### ASSIGNMENT
Every record must come back exactly as given.

### STUDY MATERIAL
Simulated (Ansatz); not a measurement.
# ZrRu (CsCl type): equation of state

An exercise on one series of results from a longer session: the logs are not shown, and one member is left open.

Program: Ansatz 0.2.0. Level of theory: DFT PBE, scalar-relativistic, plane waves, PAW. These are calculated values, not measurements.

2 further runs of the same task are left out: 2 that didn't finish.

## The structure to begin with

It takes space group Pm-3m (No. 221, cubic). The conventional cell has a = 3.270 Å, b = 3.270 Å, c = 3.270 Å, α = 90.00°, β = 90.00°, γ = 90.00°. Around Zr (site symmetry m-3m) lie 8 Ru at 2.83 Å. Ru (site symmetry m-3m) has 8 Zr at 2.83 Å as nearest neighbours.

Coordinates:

### RESPONSE AREA
Simulated (Ansatz); not a measurement.
# ZrRu (CsCl type): equation of state

An exercise on one series of results from a longer session: the logs are not shown, and one member is left open.

Program: Ansatz 0.2.0. Level of theory: DFT PBE, scalar-relativistic, plane waves, PAW. These are calculated values, not measurements.

2 further runs of the same task are left out: 2 that didn't finish.

## The structure to begin with

It takes space group Pm-3m (No. 221, cubic). The conventional cell has a = 3.270 Å, b = 3.270 Å, c = 3.270 Å, α = 90.00°, β = 90.00°, γ = 90.00°. Around Zr (site symmetry m-3m) lie 8 Ru at 2.83 Å. Ru (site symmetry m-3m) has 8 Zr at 2.83 Å as nearest neighbours.

Coordinates:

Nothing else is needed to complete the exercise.